**Extracted records**
[Start of section]

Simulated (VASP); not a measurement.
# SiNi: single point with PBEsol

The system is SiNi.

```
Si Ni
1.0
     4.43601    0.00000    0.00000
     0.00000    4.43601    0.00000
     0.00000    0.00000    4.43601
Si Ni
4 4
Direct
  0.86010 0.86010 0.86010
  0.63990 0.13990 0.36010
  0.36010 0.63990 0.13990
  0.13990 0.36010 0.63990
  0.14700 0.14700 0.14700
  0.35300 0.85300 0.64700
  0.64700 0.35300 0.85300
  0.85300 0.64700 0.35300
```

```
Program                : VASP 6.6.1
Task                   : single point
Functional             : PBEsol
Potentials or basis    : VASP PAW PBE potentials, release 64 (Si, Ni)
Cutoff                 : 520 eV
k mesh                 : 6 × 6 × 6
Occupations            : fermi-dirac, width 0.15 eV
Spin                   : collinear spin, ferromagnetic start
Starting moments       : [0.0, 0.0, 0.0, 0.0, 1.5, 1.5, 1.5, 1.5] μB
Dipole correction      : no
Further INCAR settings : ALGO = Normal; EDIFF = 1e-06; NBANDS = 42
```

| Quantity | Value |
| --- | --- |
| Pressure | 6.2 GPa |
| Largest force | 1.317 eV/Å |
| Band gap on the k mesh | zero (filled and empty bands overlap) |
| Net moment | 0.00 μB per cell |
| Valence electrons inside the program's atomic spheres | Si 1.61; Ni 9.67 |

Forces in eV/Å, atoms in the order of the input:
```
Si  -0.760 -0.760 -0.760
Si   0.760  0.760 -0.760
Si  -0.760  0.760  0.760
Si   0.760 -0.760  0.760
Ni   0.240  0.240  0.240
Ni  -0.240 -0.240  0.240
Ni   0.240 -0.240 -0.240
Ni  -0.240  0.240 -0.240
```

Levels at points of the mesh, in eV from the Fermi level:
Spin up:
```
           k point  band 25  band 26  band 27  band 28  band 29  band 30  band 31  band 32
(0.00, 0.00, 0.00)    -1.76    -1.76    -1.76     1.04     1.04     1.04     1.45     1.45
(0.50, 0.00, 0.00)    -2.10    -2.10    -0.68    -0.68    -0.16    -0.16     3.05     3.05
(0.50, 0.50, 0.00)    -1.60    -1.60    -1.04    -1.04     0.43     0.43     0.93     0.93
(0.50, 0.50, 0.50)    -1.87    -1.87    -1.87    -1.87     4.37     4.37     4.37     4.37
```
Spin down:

[End of section]

**Task item**
Write out exactly, please, the lines beginning at the start of the material and ending with the line that holds "1.317 eV/Å |", both included.

**Task solution**
Simulated (VASP); not a measurement.
# SiNi: single point with PBEsol

The system is SiNi.

```
Si Ni
1.0
     4.43601    0.00000    0.00000
     0.00000    4.43601    0.00000
     0.00000    0.00000    4.43601
Si Ni
4 4
Direct
  0.86010 0.86010 0.86010
  0.63990 0.13990 0.36010
  0.36010 0.63990 0.13990
  0.13990 0.36010 0.63990
  0.14700 0.14700 0.14700
  0.35300 0.85300 0.64700
  0.64700 0.35300 0.85300
  0.85300 0.64700 0.35300
```

```
Program                : VASP 6.6.1
Task                   : single point
Functional             : PBEsol
Potentials or basis    : VASP PAW PBE potentials, release 64 (Si, Ni)
Cutoff                 : 520 eV
k mesh                 : 6 × 6 × 6
Occupations            : fermi-dirac, width 0.15 eV
Spin                   : collinear spin, ferromagnetic start
Starting moments       : [0.0, 0.0, 0.0, 0.0, 1.5, 1.5, 1.5, 1.5] μB
Dipole correction      : no
Further INCAR settings : ALGO = Normal; EDIFF = 1e-06; NBANDS = 42
```

| Quantity | Value |
| --- | --- |
| Pressure | 6.2 GPa |
| Largest force | 1.317 eV/Å |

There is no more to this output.